===

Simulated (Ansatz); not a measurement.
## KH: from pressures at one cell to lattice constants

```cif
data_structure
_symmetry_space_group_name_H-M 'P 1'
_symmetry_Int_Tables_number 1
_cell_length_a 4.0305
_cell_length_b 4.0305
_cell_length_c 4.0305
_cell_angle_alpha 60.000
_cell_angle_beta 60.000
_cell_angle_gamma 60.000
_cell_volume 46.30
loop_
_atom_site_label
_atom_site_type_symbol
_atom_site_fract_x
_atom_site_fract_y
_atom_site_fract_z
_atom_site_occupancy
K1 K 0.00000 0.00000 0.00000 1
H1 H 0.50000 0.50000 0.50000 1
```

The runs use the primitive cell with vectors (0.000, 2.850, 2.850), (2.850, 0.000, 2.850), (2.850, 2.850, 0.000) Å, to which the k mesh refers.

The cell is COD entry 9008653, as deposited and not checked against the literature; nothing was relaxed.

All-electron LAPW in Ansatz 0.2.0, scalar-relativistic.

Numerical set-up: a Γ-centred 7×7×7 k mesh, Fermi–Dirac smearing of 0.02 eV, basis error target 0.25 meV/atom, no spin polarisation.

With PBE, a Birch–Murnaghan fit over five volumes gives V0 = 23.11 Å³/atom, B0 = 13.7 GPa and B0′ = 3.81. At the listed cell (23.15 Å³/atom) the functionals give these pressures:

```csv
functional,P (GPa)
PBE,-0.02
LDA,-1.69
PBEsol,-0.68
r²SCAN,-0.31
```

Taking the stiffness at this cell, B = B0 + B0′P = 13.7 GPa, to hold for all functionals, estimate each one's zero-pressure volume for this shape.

===

Repeat the listing above exactly, keeping every word as it stands.

Simulated (Ansatz); not a measurement.
## KH: from pressures at one cell to lattice constants

```cif
data_structure
_symmetry_space_group_name_H-M 'P 1'
_symmetry_Int_Tables_number 1
_cell_length_a 4.0305
_cell_length_b 4.0305
_cell_length_c 4.0305
_cell_angle_alpha 60.000
_cell_angle_beta 60.000
_cell_angle_gamma 60.000
_cell_volume 46.30
loop_
_atom_site_label
_atom_site_type_symbol
_atom_site_fract_x
_atom_site_fract_y
_atom_site_fract_z
_atom_site_occupancy
K1 K 0.00000 0.00000 0.00000 1
H1 H 0.50000 0.50000 0.50000 1
```

The runs use the primitive cell with vectors (0.000, 2.850, 2.850), (2.850, 0.000, 2.850), (2.850, 2.850, 0.000) Å, to which the k mesh refers.

The cell is COD entry 9008653, as deposited and not checked against the literature; nothing was relaxed.

All-electron LAPW in Ansatz 0.2.0, scalar-relativistic.

Numerical set-up: a Γ-centred 7×7×7 k mesh, Fermi–Dirac smearing of 0.02 eV, basis error target 0.25 meV/atom, no spin polarisation.

With PBE, a Birch–Murnaghan fit over five volumes gives V0 = 23.11 Å³/atom, B0 = 13.7 GPa and B0′ = 3.81. At the listed cell (23.15 Å³/atom) the functionals give these pressures:

```csv
functional,P (GPa)
PBE,-0.02
LDA,-1.69
PBEsol,-0.68
r²SCAN,-0.31
```

Taking the stiffness at this cell, B = B0 + B0′P = 13.7 GPa, to hold for all functionals, estimate each one's zero-pressure volume for this shape.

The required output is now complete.